_RECORDS SHOWN_.
——————

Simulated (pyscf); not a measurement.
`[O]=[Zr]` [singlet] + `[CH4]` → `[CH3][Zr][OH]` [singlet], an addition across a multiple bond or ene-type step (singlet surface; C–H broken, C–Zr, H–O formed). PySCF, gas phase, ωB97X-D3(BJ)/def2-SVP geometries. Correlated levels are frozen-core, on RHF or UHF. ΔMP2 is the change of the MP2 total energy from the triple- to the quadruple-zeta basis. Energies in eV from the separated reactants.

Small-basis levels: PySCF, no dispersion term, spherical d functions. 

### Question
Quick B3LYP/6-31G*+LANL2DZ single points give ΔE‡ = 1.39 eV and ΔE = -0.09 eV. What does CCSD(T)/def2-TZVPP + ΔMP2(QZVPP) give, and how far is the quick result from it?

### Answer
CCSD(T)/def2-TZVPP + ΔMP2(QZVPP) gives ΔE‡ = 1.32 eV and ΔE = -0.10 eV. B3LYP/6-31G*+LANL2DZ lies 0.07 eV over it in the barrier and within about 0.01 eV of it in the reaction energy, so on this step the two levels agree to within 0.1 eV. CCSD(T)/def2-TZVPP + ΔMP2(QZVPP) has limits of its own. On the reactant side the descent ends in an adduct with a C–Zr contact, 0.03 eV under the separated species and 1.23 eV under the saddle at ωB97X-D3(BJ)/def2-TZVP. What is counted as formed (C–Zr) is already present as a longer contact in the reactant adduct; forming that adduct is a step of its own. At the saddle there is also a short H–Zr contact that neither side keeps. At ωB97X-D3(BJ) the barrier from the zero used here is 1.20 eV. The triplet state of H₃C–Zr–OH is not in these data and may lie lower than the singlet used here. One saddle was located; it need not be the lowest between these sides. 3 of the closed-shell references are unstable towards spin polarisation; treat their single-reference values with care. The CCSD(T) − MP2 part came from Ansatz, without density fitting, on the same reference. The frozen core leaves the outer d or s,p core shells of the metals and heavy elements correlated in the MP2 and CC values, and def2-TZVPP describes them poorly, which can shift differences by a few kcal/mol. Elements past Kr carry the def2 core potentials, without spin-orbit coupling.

——————

_WORK ITEM_.
Up to and including the line with "Small-basis levels: PySCF, no", output every line of the records above exactly, starting from the first; output nothing else.

_EXERCISE SOLUTION_.
Simulated (pyscf); not a measurement.
`[O]=[Zr]` [singlet] + `[CH4]` → `[CH3][Zr][OH]` [singlet], an addition across a multiple bond or ene-type step (singlet surface; C–H broken, C–Zr, H–O formed). PySCF, gas phase, ωB97X-D3(BJ)/def2-SVP geometries. Correlated levels are frozen-core, on RHF or UHF. ΔMP2 is the change of the MP2 total energy from the triple- to the quadruple-zeta basis. Energies in eV from the separated reactants.

Small-basis levels: PySCF, no dispersion term, spherical d functions. 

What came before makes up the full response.